Work instruction: Your response should be every line of the data, written out exactly.

++++ Material supplied ++++
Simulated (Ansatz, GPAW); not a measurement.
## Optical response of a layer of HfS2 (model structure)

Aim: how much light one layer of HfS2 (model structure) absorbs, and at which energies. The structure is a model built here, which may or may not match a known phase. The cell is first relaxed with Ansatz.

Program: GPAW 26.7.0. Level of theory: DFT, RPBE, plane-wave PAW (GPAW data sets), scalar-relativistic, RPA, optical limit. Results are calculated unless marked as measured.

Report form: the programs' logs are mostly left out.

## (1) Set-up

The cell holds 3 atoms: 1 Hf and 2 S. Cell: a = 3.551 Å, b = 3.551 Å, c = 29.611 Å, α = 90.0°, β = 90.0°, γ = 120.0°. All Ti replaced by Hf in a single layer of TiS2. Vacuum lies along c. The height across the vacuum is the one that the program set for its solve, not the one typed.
++++

Answer area:
Simulated (Ansatz, GPAW); not a measurement.
## Optical response of a layer of HfS2 (model structure)

Aim: how much light one layer of HfS2 (model structure) absorbs, and at which energies. The structure is a model built here, which may or may not match a known phase. The cell is first relaxed with Ansatz.

Program: GPAW 26.7.0. Level of theory: DFT, RPBE, plane-wave PAW (GPAW data sets), scalar-relativistic, RPA, optical limit. Results are calculated unless marked as measured.

Report form: the programs' logs are mostly left out.

## (1) Set-up

The cell holds 3 atoms: 1 Hf and 2 S. Cell: a = 3.551 Å, b = 3.551 Å, c = 29.611 Å, α = 90.0°, β = 90.0°, γ = 120.0°. All Ti replaced by Hf in a single layer of TiS2. Vacuum lies along c. The height across the vacuum is the one that the program set for its solve, not the one typed.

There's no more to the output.